* _Work item_: A word-for-word copy of the whole listing is the required answer.

****************************************
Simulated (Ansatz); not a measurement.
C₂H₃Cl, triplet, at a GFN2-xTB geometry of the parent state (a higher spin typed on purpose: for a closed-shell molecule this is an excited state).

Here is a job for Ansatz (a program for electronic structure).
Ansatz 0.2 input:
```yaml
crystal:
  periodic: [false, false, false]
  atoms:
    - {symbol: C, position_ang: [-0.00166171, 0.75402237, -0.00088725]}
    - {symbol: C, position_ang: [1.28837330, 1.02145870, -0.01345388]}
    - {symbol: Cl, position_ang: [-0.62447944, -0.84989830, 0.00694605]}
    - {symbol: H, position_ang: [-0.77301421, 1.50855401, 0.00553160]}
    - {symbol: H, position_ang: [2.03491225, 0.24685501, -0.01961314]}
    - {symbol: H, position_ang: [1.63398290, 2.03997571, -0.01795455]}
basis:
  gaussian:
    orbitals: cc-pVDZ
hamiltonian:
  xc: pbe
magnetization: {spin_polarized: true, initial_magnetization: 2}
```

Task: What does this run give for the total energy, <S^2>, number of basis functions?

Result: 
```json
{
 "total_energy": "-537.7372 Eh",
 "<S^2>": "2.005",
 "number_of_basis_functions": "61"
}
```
****************************************

* _Task answer_:
Simulated (Ansatz); not a measurement.
C₂H₃Cl, triplet, at a GFN2-xTB geometry of the parent state (a higher spin typed on purpose: for a closed-shell molecule this is an excited state).

Here is a job for Ansatz (a program for electronic structure).
Ansatz 0.2 input:
```yaml
crystal:
  periodic: [false, false, false]
  atoms:
    - {symbol: C, position_ang: [-0.00166171, 0.75402237, -0.00088725]}
    - {symbol: C, position_ang: [1.28837330, 1.02145870, -0.01345388]}
    - {symbol: Cl, position_ang: [-0.62447944, -0.84989830, 0.00694605]}
    - {symbol: H, position_ang: [-0.77301421, 1.50855401, 0.00553160]}
    - {symbol: H, position_ang: [2.03491225, 0.24685501, -0.01961314]}
    - {symbol: H, position_ang: [1.63398290, 2.03997571, -0.01795455]}
basis:
  gaussian:
    orbitals: cc-pVDZ
hamiltonian:
  xc: pbe
magnetization: {spin_polarized: true, initial_magnetization: 2}
```

Task: What does this run give for the total energy, <S^2>, number of basis functions?

Result: 
```json
{
 "total_energy": "-537.7372 Eh",
 "<S^2>": "2.005",
 "number_of_basis_functions": "61"
}
```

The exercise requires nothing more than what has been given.